• **GIVEN ENTRIES**:
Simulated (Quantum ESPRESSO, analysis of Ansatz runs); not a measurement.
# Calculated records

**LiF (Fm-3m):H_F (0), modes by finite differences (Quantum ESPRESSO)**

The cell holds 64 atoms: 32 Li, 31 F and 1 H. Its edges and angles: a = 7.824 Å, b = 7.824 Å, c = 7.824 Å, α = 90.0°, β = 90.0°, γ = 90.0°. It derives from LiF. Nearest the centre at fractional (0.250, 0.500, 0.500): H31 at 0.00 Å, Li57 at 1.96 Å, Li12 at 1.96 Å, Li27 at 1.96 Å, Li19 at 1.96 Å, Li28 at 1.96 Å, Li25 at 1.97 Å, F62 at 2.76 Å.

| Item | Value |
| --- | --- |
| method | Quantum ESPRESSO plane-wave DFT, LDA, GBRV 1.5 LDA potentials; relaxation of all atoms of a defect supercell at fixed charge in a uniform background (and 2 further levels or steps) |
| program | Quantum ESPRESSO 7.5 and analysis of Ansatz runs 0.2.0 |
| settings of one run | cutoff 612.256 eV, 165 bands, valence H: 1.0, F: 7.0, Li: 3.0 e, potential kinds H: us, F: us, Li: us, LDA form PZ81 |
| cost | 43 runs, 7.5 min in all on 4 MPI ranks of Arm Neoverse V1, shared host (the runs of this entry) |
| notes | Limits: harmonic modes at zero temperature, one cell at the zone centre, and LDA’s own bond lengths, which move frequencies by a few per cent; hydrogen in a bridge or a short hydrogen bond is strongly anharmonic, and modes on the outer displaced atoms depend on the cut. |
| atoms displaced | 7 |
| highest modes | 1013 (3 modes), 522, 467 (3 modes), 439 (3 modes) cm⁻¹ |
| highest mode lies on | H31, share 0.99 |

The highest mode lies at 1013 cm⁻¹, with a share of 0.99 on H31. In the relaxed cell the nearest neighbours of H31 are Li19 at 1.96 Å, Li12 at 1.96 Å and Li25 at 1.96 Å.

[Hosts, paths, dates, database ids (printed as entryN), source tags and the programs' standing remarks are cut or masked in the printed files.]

• **REQUIRED ACTION**: Nothing but the lines above from the one containing "on the cut. |" through the one containing "The highest mode" should appear in the answer, each repeated exactly.

• **EXERCISE RESPONSE**:
| notes | Limits: harmonic modes at zero temperature, one cell at the zone centre, and LDA’s own bond lengths, which move frequencies by a few per cent; hydrogen in a bridge or a short hydrogen bond is strongly anharmonic, and modes on the outer displaced atoms depend on the cut. |
| atoms displaced | 7 |
| highest modes | 1013 (3 modes), 522, 467 (3 modes), 439 (3 modes) cm⁻¹ |
| highest mode lies on | H31, share 0.99 |

The highest mode lies at 1013 cm⁻¹, with a share of 0.99 on H31. In the relaxed cell the nearest neighbours of H31 are Li19 at 1.96 Å, Li12 at 1.96 Å and Li25 at 1.96 Å.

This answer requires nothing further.